(DATA SHOWN):
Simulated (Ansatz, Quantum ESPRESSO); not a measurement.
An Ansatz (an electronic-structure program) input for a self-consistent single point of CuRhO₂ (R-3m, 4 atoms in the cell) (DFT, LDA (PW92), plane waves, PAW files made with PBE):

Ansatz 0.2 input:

(TASK ITEM): The records above must be retyped in full, exactly.

(WRITTEN RESPONSE):
Simulated (Ansatz, Quantum ESPRESSO); not a measurement.
An Ansatz (an electronic-structure program) input for a self-consistent single point of CuRhO₂ (R-3m, 4 atoms in the cell) (DFT, LDA (PW92), plane waves, PAW files made with PBE):

Ansatz 0.2 input:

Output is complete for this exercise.